▶ [REQUIRED ACTION] Only the lines from the beginning of the data below through the line containing "The basis file" belong in the response, each copied exactly.

■ ■ ■

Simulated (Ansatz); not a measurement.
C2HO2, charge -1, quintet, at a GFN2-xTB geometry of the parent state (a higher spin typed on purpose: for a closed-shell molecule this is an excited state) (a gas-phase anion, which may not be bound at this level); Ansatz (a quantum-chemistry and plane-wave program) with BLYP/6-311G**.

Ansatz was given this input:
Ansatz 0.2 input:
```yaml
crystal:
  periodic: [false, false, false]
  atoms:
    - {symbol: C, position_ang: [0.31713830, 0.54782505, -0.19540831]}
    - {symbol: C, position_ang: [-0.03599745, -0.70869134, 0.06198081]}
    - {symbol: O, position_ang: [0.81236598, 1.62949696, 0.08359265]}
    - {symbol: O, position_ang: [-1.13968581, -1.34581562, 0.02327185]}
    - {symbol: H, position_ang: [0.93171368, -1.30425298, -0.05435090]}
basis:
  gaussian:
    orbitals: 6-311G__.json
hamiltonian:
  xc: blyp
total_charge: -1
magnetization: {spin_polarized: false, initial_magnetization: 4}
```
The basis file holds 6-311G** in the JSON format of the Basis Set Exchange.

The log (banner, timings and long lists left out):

■ ■ ■

▶ [TASK RESPONSE]
Simulated (Ansatz); not a measurement.
C2HO2, charge -1, quintet, at a GFN2-xTB geometry of the parent state (a higher spin typed on purpose: for a closed-shell molecule this is an excited state) (a gas-phase anion, which may not be bound at this level); Ansatz (a quantum-chemistry and plane-wave program) with BLYP/6-311G**.

Ansatz was given this input:
Ansatz 0.2 input:
```yaml
crystal:
  periodic: [false, false, false]
  atoms:
    - {symbol: C, position_ang: [0.31713830, 0.54782505, -0.19540831]}
    - {symbol: C, position_ang: [-0.03599745, -0.70869134, 0.06198081]}
    - {symbol: O, position_ang: [0.81236598, 1.62949696, 0.08359265]}
    - {symbol: O, position_ang: [-1.13968581, -1.34581562, 0.02327185]}
    - {symbol: H, position_ang: [0.93171368, -1.30425298, -0.05435090]}
basis:
  gaussian:
    orbitals: 6-311G__.json
hamiltonian:
  xc: blyp
total_charge: -1
magnetization: {spin_polarized: false, initial_magnetization: 4}
```
The basis file holds 6-311G** in the JSON format of the Basis Set Exchange.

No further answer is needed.